# Exercise
After the line containing "Output of the", write nothing more; before it, reproduce every line of the material below exactly, starting with the first.

# Information
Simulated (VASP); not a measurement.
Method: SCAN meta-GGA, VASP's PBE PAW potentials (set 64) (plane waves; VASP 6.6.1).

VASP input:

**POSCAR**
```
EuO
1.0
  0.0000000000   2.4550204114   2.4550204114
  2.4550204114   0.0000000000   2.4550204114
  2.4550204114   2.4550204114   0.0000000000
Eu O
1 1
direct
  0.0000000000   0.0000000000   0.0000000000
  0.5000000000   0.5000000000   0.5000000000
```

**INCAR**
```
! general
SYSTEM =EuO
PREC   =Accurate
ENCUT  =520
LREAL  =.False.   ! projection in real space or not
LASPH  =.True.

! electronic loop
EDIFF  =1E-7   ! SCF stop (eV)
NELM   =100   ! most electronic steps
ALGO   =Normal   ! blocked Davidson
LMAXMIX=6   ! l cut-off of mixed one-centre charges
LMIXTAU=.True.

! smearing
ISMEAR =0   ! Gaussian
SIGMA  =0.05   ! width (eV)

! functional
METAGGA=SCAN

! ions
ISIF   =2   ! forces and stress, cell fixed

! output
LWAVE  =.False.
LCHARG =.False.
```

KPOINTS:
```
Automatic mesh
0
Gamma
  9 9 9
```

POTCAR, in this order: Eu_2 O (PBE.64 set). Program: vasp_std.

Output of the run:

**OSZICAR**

# Written answer
Simulated (VASP); not a measurement.
Method: SCAN meta-GGA, VASP's PBE PAW potentials (set 64) (plane waves; VASP 6.6.1).

VASP input:

**POSCAR**
```
EuO
1.0
  0.0000000000   2.4550204114   2.4550204114
  2.4550204114   0.0000000000   2.4550204114
  2.4550204114   2.4550204114   0.0000000000
Eu O
1 1
direct
  0.0000000000   0.0000000000   0.0000000000
  0.5000000000   0.5000000000   0.5000000000
```

**INCAR**
```
! general
SYSTEM =EuO
PREC   =Accurate
ENCUT  =520
LREAL  =.False.   ! projection in real space or not
LASPH  =.True.

! electronic loop
EDIFF  =1E-7   ! SCF stop (eV)
NELM   =100   ! most electronic steps
ALGO   =Normal   ! blocked Davidson
LMAXMIX=6   ! l cut-off of mixed one-centre charges
LMIXTAU=.True.

! smearing
ISMEAR =0   ! Gaussian
SIGMA  =0.05   ! width (eV)

! functional
METAGGA=SCAN

! ions
ISIF   =2   ! forces and stress, cell fixed

! output
LWAVE  =.False.
LCHARG =.False.
```

KPOINTS:
```
Automatic mesh
0
Gamma
  9 9 9
```

POTCAR, in this order: Eu_2 O (PBE.64 set). Program: vasp_std.

Output of the run:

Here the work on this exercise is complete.